§ **Record excerpts**
********************

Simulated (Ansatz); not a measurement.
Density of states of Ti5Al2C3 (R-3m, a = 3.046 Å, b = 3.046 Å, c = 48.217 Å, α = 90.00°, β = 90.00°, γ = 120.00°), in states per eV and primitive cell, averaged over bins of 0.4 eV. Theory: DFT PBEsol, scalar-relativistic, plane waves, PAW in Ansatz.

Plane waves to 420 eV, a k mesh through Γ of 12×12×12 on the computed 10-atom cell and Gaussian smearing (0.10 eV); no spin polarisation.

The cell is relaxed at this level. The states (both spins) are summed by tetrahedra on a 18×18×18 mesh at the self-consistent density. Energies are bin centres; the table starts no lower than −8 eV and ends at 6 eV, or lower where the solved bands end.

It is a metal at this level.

********************

§ **Task item**
Every line of the listing should be repeated exactly.

§ **Response area**
Simulated (Ansatz); not a measurement.
Density of states of Ti5Al2C3 (R-3m, a = 3.046 Å, b = 3.046 Å, c = 48.217 Å, α = 90.00°, β = 90.00°, γ = 120.00°), in states per eV and primitive cell, averaged over bins of 0.4 eV. Theory: DFT PBEsol, scalar-relativistic, plane waves, PAW in Ansatz.

Plane waves to 420 eV, a k mesh through Γ of 12×12×12 on the computed 10-atom cell and Gaussian smearing (0.10 eV); no spin polarisation.

The cell is relaxed at this level. The states (both spins) are summed by tetrahedra on a 18×18×18 mesh at the self-consistent density. Energies are bin centres; the table starts no lower than −8 eV and ends at 6 eV, or lower where the solved bands end.

It is a metal at this level.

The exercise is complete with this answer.